▸ ASSIGNED TASK: Using the entries below, write out the line with "O 6 | 5.27 |", the line with "11 | 8.14 |", and every line in between, exactly as each is written.

▸ STORED DATA:
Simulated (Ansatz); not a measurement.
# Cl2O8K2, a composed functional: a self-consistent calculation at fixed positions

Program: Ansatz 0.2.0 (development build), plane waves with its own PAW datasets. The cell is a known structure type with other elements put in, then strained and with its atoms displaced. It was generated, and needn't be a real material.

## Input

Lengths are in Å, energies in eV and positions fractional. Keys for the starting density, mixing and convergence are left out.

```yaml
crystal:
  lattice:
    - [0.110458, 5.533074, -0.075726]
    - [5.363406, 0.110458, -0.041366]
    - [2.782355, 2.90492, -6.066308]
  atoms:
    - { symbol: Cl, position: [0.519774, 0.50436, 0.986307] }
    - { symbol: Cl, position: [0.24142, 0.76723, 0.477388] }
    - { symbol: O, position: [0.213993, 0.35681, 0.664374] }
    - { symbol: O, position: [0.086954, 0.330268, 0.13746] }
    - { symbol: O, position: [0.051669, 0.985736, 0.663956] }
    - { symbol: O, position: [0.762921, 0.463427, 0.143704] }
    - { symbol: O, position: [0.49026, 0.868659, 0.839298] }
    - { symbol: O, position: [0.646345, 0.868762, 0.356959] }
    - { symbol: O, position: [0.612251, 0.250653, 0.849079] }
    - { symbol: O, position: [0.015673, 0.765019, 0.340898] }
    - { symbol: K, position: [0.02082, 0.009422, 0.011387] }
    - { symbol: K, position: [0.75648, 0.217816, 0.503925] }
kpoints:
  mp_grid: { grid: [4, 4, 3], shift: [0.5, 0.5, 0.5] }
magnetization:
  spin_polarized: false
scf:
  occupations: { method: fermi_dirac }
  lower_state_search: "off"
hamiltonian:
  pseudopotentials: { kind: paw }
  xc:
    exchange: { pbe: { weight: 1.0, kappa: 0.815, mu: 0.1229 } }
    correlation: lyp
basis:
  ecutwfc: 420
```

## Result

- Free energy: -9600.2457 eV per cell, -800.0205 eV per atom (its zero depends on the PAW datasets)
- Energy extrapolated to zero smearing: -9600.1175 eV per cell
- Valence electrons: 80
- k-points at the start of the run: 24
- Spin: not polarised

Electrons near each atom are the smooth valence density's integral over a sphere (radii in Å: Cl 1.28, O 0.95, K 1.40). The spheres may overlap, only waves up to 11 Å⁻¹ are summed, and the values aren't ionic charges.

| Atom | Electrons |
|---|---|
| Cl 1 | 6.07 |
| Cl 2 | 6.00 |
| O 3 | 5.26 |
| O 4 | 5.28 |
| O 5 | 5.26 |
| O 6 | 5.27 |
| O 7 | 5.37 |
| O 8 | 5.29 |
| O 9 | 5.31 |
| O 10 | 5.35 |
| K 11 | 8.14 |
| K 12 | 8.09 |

▸ EXERCISE OUTPUT:
| O 6 | 5.27 |
| O 7 | 5.37 |
| O 8 | 5.29 |
| O 9 | 5.31 |
| O 10 | 5.35 |
| K 11 | 8.14 |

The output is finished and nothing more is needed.